WORK REQUEST.
Give again, word for word, each line below starting at the one that contains "0.004 | 7 | 29 | – |" and ending at the one that contains "0.000 | 6 | 13 | – |".

== Segment start ==

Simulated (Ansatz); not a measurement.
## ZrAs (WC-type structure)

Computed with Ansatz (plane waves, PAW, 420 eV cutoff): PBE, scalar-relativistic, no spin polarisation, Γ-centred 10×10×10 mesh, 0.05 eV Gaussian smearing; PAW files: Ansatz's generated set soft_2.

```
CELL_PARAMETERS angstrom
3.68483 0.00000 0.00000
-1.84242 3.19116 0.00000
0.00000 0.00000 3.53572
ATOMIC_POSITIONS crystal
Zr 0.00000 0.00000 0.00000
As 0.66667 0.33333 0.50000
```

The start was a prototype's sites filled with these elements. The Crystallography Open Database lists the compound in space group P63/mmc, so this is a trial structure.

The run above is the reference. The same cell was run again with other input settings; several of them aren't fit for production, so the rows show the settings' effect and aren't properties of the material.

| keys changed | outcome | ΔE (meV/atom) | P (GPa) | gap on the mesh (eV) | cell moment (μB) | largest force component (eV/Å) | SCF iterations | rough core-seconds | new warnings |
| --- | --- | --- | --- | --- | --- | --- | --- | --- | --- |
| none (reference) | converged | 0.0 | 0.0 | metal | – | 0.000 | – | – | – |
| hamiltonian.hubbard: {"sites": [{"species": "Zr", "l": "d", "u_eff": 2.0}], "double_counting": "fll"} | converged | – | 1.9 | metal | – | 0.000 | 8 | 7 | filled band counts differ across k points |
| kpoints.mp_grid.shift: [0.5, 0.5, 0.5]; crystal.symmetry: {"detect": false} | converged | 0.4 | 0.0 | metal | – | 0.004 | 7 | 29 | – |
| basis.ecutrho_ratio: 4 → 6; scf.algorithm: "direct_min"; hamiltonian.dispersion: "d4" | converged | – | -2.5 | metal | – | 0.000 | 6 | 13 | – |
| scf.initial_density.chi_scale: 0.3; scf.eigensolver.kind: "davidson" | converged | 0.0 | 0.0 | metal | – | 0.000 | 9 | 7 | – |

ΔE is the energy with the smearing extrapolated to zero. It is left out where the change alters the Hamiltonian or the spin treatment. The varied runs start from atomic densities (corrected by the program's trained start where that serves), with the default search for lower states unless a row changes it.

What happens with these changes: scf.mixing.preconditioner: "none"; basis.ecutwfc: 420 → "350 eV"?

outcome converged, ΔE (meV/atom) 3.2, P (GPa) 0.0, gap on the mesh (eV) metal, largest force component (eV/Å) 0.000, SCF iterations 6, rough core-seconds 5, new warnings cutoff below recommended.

== Segment end ==

WRITTEN REPLY.
| kpoints.mp_grid.shift: [0.5, 0.5, 0.5]; crystal.symmetry: {"detect": false} | converged | 0.4 | 0.0 | metal | – | 0.004 | 7 | 29 | – |
| basis.ecutrho_ratio: 4 → 6; scf.algorithm: "direct_min"; hamiltonian.dispersion: "d4" | converged | – | -2.5 | metal | – | 0.000 | 6 | 13 | – |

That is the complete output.